SOURCE INFORMATION:
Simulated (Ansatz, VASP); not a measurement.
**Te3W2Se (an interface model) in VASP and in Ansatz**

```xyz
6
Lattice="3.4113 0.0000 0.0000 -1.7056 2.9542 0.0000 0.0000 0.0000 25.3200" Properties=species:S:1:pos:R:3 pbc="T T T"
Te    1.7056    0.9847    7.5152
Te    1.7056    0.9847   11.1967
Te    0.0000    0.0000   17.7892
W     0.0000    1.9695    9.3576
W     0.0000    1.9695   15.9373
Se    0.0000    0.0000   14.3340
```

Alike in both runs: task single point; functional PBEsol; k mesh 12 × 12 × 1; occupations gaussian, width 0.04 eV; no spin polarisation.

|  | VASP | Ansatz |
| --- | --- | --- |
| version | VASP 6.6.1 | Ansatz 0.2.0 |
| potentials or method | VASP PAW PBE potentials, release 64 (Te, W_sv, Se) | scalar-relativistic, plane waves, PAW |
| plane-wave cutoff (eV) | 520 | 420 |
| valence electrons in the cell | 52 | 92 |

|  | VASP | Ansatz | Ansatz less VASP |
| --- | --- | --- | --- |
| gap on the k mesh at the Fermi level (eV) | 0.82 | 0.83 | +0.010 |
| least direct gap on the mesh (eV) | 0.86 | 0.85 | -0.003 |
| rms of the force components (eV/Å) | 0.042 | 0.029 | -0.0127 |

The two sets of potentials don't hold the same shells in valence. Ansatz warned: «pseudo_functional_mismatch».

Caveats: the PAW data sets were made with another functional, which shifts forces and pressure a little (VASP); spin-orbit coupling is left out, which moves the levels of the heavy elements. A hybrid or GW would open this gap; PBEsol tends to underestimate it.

REQUIRED ACTION:
Working from the material above, retype exactly the lines from the one with "Ansatz 0.2.0 |" through the one with "The two sets", both included, and only those lines.

EXERCISE RESULT:
| version | VASP 6.6.1 | Ansatz 0.2.0 |
| potentials or method | VASP PAW PBE potentials, release 64 (Te, W_sv, Se) | scalar-relativistic, plane waves, PAW |
| plane-wave cutoff (eV) | 520 | 420 |
| valence electrons in the cell | 52 | 92 |

|  | VASP | Ansatz | Ansatz less VASP |
| --- | --- | --- | --- |
| gap on the k mesh at the Fermi level (eV) | 0.82 | 0.83 | +0.010 |
| least direct gap on the mesh (eV) | 0.86 | 0.85 | -0.003 |
| rms of the force components (eV/Å) | 0.042 | 0.029 | -0.0127 |

The two sets of potentials don't hold the same shells in valence. Ansatz warned: «pseudo_functional_mismatch».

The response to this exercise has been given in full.